* Task item *
Each record should be set down again so that it matches the original exactly.

* Information *
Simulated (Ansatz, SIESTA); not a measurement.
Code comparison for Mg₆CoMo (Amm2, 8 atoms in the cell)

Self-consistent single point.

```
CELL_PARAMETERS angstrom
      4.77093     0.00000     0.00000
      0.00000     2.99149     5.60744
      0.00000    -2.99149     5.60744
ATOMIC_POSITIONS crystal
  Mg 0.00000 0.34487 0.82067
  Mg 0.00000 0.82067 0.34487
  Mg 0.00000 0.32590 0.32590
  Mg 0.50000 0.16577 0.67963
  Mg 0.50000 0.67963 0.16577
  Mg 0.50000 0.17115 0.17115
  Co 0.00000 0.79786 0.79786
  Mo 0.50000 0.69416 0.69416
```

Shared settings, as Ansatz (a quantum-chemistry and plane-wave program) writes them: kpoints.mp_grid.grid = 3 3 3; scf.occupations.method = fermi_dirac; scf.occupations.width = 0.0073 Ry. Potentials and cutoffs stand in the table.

* Reply *
Simulated (Ansatz, SIESTA); not a measurement.
Code comparison for Mg₆CoMo (Amm2, 8 atoms in the cell)

Self-consistent single point.

```
CELL_PARAMETERS angstrom
      4.77093     0.00000     0.00000
      0.00000     2.99149     5.60744
      0.00000    -2.99149     5.60744
ATOMIC_POSITIONS crystal
  Mg 0.00000 0.34487 0.82067
  Mg 0.00000 0.82067 0.34487
  Mg 0.00000 0.32590 0.32590
  Mg 0.50000 0.16577 0.67963
  Mg 0.50000 0.67963 0.16577
  Mg 0.50000 0.17115 0.17115
  Co 0.00000 0.79786 0.79786
  Mo 0.50000 0.69416 0.69416
```

Shared settings, as Ansatz (a quantum-chemistry and plane-wave program) writes them: kpoints.mp_grid.grid = 3 3 3; scf.occupations.method = fermi_dirac; scf.occupations.width = 0.0073 Ry. Potentials and cutoffs stand in the table.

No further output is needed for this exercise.